━━━━━━━━━━━━━━━━
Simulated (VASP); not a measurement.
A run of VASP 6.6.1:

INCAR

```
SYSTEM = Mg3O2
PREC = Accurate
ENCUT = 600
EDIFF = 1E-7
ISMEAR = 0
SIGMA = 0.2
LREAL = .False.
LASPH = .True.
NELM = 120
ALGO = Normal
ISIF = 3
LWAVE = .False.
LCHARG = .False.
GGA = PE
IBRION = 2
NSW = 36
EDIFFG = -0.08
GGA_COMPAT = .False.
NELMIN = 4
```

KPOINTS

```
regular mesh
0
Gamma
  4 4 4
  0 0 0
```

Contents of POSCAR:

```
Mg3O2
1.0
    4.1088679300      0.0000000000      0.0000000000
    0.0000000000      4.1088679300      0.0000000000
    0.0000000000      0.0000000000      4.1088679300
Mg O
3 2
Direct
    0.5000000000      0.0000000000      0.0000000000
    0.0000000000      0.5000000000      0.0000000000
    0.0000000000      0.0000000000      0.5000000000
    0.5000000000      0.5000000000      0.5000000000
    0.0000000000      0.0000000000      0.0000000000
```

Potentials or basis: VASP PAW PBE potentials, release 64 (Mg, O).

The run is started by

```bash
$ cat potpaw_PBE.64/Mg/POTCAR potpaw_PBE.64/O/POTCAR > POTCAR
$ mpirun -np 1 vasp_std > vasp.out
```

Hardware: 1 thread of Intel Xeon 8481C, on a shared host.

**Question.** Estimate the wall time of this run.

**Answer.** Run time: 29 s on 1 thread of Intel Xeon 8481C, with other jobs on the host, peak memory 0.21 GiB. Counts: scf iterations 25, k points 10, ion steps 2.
━━━━━━━━━━━━━━━━

WORK REQUEST: Reproduce, exactly as they stand in the data above, the lines from the one that holds "Hardware: 1 thread" to the one that holds "of this run.", inclusive.

YOUR RESPONSE:
Hardware: 1 thread of Intel Xeon 8481C, on a shared host.

**Question.** Estimate the wall time of this run.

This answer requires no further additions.